BEGIN DATA RECORDS

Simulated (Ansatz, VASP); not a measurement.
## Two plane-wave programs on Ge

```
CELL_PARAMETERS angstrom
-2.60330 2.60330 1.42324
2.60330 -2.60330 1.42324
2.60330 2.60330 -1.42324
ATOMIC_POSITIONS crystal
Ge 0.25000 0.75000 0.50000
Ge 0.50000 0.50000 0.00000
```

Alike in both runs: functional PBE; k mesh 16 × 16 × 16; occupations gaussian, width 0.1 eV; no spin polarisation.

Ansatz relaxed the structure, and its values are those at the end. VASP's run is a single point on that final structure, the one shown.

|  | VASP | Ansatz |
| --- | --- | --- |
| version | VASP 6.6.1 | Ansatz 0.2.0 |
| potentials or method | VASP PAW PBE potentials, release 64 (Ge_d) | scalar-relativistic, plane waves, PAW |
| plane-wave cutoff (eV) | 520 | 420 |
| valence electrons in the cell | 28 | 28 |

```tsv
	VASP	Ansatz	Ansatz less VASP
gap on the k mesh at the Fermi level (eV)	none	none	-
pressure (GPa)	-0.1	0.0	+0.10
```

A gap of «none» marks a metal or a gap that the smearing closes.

END DATA RECORDS

**ASSIGNED TASK**
From the records above, transcribe exactly the run of lines that opens with the line holding "Ansatz relaxed the" and closes with the line holding "Ansatz 0.2.0 |", both included.

**ANSWER SECTION**
Ansatz relaxed the structure, and its values are those at the end. VASP's run is a single point on that final structure, the one shown.

|  | VASP | Ansatz |
| --- | --- | --- |
| version | VASP 6.6.1 | Ansatz 0.2.0 |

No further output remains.